Data extract>
※ ※ ※

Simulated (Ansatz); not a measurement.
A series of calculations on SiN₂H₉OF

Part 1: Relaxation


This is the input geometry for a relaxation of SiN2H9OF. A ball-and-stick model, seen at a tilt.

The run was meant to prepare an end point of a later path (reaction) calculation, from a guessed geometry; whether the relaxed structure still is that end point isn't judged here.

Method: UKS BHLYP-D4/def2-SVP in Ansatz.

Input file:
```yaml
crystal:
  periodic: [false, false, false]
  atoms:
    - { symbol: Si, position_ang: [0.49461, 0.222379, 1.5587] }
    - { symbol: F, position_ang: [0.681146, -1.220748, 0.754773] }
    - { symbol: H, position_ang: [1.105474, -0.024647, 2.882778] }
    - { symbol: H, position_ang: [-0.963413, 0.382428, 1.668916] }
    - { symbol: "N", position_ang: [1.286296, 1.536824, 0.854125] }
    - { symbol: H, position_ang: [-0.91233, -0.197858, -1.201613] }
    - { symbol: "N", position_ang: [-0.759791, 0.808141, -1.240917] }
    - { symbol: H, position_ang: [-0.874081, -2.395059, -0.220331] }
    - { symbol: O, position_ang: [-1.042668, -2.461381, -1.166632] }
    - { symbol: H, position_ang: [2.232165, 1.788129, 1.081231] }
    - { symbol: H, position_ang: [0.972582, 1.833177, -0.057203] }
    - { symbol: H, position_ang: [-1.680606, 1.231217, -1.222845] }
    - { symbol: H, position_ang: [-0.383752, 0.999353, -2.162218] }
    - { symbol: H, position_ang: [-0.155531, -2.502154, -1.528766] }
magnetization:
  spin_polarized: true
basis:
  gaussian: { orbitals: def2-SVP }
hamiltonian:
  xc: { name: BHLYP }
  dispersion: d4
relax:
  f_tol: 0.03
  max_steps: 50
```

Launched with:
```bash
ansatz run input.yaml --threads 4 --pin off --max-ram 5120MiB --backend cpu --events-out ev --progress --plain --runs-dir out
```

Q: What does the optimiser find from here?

※ ※ ※

Work item>
The lines needed run from the first line of the data through the line containing "This is the"; give them again exactly and nothing else.

Worked solution>
Simulated (Ansatz); not a measurement.
A series of calculations on SiN₂H₉OF

Part 1: Relaxation


This is the input geometry for a relaxation of SiN2H9OF. A ball-and-stick model, seen at a tilt.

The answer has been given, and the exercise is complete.